* ENTRIES SHOWN
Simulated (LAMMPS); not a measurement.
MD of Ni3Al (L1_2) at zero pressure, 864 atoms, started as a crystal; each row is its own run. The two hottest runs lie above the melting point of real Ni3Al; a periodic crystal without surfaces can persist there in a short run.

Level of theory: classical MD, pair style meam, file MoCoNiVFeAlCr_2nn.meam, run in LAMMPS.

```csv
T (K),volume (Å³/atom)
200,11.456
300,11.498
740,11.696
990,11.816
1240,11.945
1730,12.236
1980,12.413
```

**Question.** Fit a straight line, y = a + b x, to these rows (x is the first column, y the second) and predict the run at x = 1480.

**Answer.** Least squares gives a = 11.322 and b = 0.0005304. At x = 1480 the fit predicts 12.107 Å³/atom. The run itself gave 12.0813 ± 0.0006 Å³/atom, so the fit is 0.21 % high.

* REQUIREMENT
Line by line, reproduce the data above exactly.

* EXERCISE OUTPUT
Simulated (LAMMPS); not a measurement.
MD of Ni3Al (L1_2) at zero pressure, 864 atoms, started as a crystal; each row is its own run. The two hottest runs lie above the melting point of real Ni3Al; a periodic crystal without surfaces can persist there in a short run.

Level of theory: classical MD, pair style meam, file MoCoNiVFeAlCr_2nn.meam, run in LAMMPS.

```csv
T (K),volume (Å³/atom)
200,11.456
300,11.498
740,11.696
990,11.816
1240,11.945
1730,12.236
1980,12.413
```

**Question.** Fit a straight line, y = a + b x, to these rows (x is the first column, y the second) and predict the run at x = 1480.

**Answer.** Least squares gives a = 11.322 and b = 0.0005304. At x = 1480 the fit predicts 12.107 Å³/atom. The run itself gave 12.0813 ± 0.0006 Å³/atom, so the fit is 0.21 % high.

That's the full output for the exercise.